[The data — start]
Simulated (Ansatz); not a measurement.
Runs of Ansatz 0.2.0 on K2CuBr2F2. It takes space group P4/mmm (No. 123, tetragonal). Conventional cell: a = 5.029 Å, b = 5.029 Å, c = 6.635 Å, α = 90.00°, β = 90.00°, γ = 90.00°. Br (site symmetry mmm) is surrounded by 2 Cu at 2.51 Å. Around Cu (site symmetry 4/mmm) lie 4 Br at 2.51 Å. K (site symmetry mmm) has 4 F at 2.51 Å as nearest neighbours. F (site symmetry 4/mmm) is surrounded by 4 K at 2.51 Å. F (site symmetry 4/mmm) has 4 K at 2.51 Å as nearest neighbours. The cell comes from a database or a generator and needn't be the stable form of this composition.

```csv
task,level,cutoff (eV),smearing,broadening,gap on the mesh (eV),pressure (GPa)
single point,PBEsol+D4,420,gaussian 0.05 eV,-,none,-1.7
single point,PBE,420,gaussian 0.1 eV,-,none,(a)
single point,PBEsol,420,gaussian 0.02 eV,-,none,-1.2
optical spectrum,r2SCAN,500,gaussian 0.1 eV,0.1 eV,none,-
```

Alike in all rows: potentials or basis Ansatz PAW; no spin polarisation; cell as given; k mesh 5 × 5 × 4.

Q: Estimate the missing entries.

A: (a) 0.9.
[The data — finish]

* **Work request**:
Your answer must be an exact copy of all the entries.

* **Worked solution**:
Simulated (Ansatz); not a measurement.
Runs of Ansatz 0.2.0 on K2CuBr2F2. It takes space group P4/mmm (No. 123, tetragonal). Conventional cell: a = 5.029 Å, b = 5.029 Å, c = 6.635 Å, α = 90.00°, β = 90.00°, γ = 90.00°. Br (site symmetry mmm) is surrounded by 2 Cu at 2.51 Å. Around Cu (site symmetry 4/mmm) lie 4 Br at 2.51 Å. K (site symmetry mmm) has 4 F at 2.51 Å as nearest neighbours. F (site symmetry 4/mmm) is surrounded by 4 K at 2.51 Å. F (site symmetry 4/mmm) has 4 K at 2.51 Å as nearest neighbours. The cell comes from a database or a generator and needn't be the stable form of this composition.

```csv
task,level,cutoff (eV),smearing,broadening,gap on the mesh (eV),pressure (GPa)
single point,PBEsol+D4,420,gaussian 0.05 eV,-,none,-1.7
single point,PBE,420,gaussian 0.1 eV,-,none,(a)
single point,PBEsol,420,gaussian 0.02 eV,-,none,-1.2
optical spectrum,r2SCAN,500,gaussian 0.1 eV,0.1 eV,none,-
```

Alike in all rows: potentials or basis Ansatz PAW; no spin polarisation; cell as given; k mesh 5 × 5 × 4.

Q: Estimate the missing entries.

A: (a) 0.9.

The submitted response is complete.